**PROVIDED RECORDS**
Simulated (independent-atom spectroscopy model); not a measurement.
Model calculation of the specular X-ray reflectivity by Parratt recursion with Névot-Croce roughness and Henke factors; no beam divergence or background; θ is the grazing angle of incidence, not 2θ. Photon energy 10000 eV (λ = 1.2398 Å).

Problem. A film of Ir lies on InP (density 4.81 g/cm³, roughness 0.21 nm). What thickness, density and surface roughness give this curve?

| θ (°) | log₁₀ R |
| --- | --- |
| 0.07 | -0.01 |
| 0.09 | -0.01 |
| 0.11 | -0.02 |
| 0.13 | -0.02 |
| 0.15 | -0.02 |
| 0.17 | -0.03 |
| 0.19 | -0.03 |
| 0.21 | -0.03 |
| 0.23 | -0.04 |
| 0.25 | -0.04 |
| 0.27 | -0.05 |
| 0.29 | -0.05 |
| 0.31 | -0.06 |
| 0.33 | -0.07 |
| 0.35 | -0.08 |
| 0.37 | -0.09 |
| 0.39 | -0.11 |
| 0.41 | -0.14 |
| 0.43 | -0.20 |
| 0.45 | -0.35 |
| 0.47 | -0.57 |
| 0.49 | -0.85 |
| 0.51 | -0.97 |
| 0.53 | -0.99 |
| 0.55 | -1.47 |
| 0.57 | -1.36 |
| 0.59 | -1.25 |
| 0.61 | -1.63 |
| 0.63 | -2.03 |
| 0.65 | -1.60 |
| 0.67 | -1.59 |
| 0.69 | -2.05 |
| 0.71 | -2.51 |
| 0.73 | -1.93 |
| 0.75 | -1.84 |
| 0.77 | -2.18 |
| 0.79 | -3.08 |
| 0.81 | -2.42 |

**ASSIGNMENT**
Retype every record above exactly as written.

**YOUR RESPONSE**
Simulated (independent-atom spectroscopy model); not a measurement.
Model calculation of the specular X-ray reflectivity by Parratt recursion with Névot-Croce roughness and Henke factors; no beam divergence or background; θ is the grazing angle of incidence, not 2θ. Photon energy 10000 eV (λ = 1.2398 Å).

Problem. A film of Ir lies on InP (density 4.81 g/cm³, roughness 0.21 nm). What thickness, density and surface roughness give this curve?

| θ (°) | log₁₀ R |
| --- | --- |
| 0.07 | -0.01 |
| 0.09 | -0.01 |
| 0.11 | -0.02 |
| 0.13 | -0.02 |
| 0.15 | -0.02 |
| 0.17 | -0.03 |
| 0.19 | -0.03 |
| 0.21 | -0.03 |
| 0.23 | -0.04 |
| 0.25 | -0.04 |
| 0.27 | -0.05 |
| 0.29 | -0.05 |
| 0.31 | -0.06 |
| 0.33 | -0.07 |
| 0.35 | -0.08 |
| 0.37 | -0.09 |
| 0.39 | -0.11 |
| 0.41 | -0.14 |
| 0.43 | -0.20 |
| 0.45 | -0.35 |
| 0.47 | -0.57 |
| 0.49 | -0.85 |
| 0.51 | -0.97 |
| 0.53 | -0.99 |
| 0.55 | -1.47 |
| 0.57 | -1.36 |
| 0.59 | -1.25 |
| 0.61 | -1.63 |
| 0.63 | -2.03 |
| 0.65 | -1.60 |
| 0.67 | -1.59 |
| 0.69 | -2.05 |
| 0.71 | -2.51 |
| 0.73 | -1.93 |
| 0.75 | -1.84 |
| 0.77 | -2.18 |
| 0.79 | -3.08 |
| 0.81 | -2.42 |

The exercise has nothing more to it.